## Information provided
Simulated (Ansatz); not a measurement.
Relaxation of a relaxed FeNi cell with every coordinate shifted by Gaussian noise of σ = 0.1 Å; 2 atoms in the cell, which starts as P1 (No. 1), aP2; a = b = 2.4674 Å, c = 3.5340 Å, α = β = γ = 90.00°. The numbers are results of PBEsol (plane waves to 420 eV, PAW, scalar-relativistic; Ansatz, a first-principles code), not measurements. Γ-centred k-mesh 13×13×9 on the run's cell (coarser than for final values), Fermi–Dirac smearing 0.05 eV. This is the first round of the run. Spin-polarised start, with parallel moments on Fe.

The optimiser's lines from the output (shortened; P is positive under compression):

## Activity
I'd like an exact copy of the lines above, from the very first one through the line that contains "Relaxation of a", with nothing else added.

## Answer space
Simulated (Ansatz); not a measurement.
Relaxation of a relaxed FeNi cell with every coordinate shifted by Gaussian noise of σ = 0.1 Å; 2 atoms in the cell, which starts as P1 (No. 1), aP2; a = b = 2.4674 Å, c = 3.5340 Å, α = β = γ = 90.00°. The numbers are results of PBEsol (plane waves to 420 eV, PAW, scalar-relativistic; Ansatz, a first-principles code), not measurements. Γ-centred k-mesh 13×13×9 on the run's cell (coarser than for final values), Fermi–Dirac smearing 0.05 eV. This is the first round of the run. Spin-polarised start, with parallel moments on Fe.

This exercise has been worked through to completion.